Print exactly the lines below between the line holding "What are the" and the line holding "Twice the area", inclusive, and nothing more.

== Listed entries

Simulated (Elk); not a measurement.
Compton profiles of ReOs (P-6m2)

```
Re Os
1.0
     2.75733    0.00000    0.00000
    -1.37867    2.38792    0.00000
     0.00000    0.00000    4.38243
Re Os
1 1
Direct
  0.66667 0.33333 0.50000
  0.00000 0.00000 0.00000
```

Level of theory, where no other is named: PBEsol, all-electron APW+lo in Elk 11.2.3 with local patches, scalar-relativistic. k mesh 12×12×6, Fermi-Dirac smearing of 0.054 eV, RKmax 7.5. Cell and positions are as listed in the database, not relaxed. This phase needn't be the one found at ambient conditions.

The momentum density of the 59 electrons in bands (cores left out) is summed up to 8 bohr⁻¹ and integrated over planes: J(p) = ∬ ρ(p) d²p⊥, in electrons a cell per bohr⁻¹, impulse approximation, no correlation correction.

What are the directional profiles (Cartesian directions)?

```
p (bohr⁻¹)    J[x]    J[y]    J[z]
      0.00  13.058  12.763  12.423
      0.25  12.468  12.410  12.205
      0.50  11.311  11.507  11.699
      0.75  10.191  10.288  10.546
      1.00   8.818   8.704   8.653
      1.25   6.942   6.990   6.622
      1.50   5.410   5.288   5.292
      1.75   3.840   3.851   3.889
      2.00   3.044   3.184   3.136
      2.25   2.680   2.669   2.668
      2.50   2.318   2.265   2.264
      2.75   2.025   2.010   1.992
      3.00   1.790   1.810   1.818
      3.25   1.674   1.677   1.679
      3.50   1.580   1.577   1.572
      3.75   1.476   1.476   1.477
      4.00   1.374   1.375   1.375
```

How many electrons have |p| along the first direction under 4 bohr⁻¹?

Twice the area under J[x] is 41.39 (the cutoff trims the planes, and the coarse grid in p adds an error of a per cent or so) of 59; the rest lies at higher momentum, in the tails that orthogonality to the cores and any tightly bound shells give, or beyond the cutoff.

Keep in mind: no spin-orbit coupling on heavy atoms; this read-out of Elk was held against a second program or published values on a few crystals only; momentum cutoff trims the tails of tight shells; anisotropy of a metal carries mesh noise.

====

Written answer.
What are the directional profiles (Cartesian directions)?

```
p (bohr⁻¹)    J[x]    J[y]    J[z]
      0.00  13.058  12.763  12.423
      0.25  12.468  12.410  12.205
      0.50  11.311  11.507  11.699
      0.75  10.191  10.288  10.546
      1.00   8.818   8.704   8.653
      1.25   6.942   6.990   6.622
      1.50   5.410   5.288   5.292
      1.75   3.840   3.851   3.889
      2.00   3.044   3.184   3.136
      2.25   2.680   2.669   2.668
      2.50   2.318   2.265   2.264
      2.75   2.025   2.010   1.992
      3.00   1.790   1.810   1.818
      3.25   1.674   1.677   1.679
      3.50   1.580   1.577   1.572
      3.75   1.476   1.476   1.477
      4.00   1.374   1.375   1.375
```

How many electrons have |p| along the first direction under 4 bohr⁻¹?

Twice the area under J[x] is 41.39 (the cutoff trims the planes, and the coarse grid in p adds an error of a per cent or so) of 59; the rest lies at higher momentum, in the tails that orthogonality to the cores and any tightly bound shells give, or beyond the cutoff.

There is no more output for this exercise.